▶ [Data excerpts]
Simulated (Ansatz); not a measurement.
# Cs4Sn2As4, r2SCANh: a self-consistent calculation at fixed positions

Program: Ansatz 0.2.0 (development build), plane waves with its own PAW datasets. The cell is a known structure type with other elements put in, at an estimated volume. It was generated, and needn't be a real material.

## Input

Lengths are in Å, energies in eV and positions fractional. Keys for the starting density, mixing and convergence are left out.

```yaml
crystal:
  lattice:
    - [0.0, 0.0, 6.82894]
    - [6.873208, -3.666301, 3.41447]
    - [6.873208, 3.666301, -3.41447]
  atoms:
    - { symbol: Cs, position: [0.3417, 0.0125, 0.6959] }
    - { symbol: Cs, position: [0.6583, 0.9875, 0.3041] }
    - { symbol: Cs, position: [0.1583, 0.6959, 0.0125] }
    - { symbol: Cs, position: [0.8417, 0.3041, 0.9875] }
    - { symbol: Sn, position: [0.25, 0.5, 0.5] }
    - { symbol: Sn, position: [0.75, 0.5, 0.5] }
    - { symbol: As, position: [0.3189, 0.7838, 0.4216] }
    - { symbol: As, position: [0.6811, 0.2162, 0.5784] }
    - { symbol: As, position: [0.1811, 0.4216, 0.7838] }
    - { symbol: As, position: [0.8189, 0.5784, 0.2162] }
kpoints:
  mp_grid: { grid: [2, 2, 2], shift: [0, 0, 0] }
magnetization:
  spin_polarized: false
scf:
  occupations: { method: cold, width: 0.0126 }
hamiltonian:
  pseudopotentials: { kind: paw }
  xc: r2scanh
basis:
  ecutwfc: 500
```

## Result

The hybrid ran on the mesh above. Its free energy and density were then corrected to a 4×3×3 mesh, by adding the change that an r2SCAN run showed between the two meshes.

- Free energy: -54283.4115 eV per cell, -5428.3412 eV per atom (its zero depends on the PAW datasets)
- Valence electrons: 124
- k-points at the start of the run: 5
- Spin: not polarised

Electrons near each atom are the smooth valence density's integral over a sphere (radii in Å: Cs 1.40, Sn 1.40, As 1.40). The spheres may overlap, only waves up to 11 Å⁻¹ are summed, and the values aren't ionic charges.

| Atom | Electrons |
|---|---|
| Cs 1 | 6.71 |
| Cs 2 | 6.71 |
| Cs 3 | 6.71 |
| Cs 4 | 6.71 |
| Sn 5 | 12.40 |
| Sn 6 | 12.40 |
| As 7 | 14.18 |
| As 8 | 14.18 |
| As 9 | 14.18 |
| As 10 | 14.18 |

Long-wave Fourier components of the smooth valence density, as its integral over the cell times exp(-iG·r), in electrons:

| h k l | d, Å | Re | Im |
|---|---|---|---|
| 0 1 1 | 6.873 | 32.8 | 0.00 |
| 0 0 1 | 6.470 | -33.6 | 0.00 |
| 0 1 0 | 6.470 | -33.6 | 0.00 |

▶ [Assigned task] Could you repeat exactly the lines above from the line with "6 | 12.40 |" up to and including the line with "1 | 6.470 | -33.6 | 0.00 |", and only those?

▶ [Task answer]
| Sn 6 | 12.40 |
| As 7 | 14.18 |
| As 8 | 14.18 |
| As 9 | 14.18 |
| As 10 | 14.18 |

Long-wave Fourier components of the smooth valence density, as its integral over the cell times exp(-iG·r), in electrons:

| h k l | d, Å | Re | Im |
|---|---|---|---|
| 0 1 1 | 6.873 | 32.8 | 0.00 |
| 0 0 1 | 6.470 | -33.6 | 0.00 |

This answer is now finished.